Exact repetition is the task: copy every entry below.

════

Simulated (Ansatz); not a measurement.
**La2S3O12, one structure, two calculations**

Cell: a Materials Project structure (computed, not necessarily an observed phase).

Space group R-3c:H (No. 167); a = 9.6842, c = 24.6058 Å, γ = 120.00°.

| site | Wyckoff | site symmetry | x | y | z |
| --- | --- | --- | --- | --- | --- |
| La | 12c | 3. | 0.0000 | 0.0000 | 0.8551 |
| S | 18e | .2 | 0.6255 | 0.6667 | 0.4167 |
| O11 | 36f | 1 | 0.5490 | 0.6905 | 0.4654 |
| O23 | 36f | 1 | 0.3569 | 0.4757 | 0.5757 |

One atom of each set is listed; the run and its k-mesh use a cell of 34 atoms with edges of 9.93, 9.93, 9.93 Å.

════

Exercise response:
Simulated (Ansatz); not a measurement.
**La2S3O12, one structure, two calculations**

Cell: a Materials Project structure (computed, not necessarily an observed phase).

Space group R-3c:H (No. 167); a = 9.6842, c = 24.6058 Å, γ = 120.00°.

| site | Wyckoff | site symmetry | x | y | z |
| --- | --- | --- | --- | --- | --- |
| La | 12c | 3. | 0.0000 | 0.0000 | 0.8551 |
| S | 18e | .2 | 0.6255 | 0.6667 | 0.4167 |
| O11 | 36f | 1 | 0.5490 | 0.6905 | 0.4654 |
| O23 | 36f | 1 | 0.3569 | 0.4757 | 0.5757 |

One atom of each set is listed; the run and its k-mesh use a cell of 34 atoms with edges of 9.93, 9.93, 9.93 Å.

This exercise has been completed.